- DATA EXTRACT:
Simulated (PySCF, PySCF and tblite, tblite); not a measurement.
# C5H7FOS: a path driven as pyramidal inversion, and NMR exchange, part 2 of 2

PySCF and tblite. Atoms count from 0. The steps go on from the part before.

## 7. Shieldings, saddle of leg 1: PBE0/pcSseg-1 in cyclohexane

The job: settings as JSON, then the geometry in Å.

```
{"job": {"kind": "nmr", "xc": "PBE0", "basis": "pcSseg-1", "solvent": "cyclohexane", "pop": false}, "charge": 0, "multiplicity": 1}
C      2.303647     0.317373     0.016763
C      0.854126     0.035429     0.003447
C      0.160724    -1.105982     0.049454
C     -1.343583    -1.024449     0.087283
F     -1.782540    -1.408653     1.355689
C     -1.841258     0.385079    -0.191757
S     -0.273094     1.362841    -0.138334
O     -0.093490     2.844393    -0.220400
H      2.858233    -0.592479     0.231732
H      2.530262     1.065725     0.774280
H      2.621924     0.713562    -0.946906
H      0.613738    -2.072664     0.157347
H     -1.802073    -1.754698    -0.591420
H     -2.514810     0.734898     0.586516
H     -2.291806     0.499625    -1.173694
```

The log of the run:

- BRIEF: Go through the records and repeat each one exactly as written.

- WRITTEN RESPONSE:
Simulated (PySCF, PySCF and tblite, tblite); not a measurement.
# C5H7FOS: a path driven as pyramidal inversion, and NMR exchange, part 2 of 2

PySCF and tblite. Atoms count from 0. The steps go on from the part before.

## 7. Shieldings, saddle of leg 1: PBE0/pcSseg-1 in cyclohexane

The job: settings as JSON, then the geometry in Å.

```
{"job": {"kind": "nmr", "xc": "PBE0", "basis": "pcSseg-1", "solvent": "cyclohexane", "pop": false}, "charge": 0, "multiplicity": 1}
C      2.303647     0.317373     0.016763
C      0.854126     0.035429     0.003447
C      0.160724    -1.105982     0.049454
C     -1.343583    -1.024449     0.087283
F     -1.782540    -1.408653     1.355689
C     -1.841258     0.385079    -0.191757
S     -0.273094     1.362841    -0.138334
O     -0.093490     2.844393    -0.220400
H      2.858233    -0.592479     0.231732
H      2.530262     1.065725     0.774280
H      2.621924     0.713562    -0.946906
H      0.613738    -2.072664     0.157347
H     -1.802073    -1.754698    -0.591420
H     -2.514810     0.734898     0.586516
H     -2.291806     0.499625    -1.173694
```

The log of the run:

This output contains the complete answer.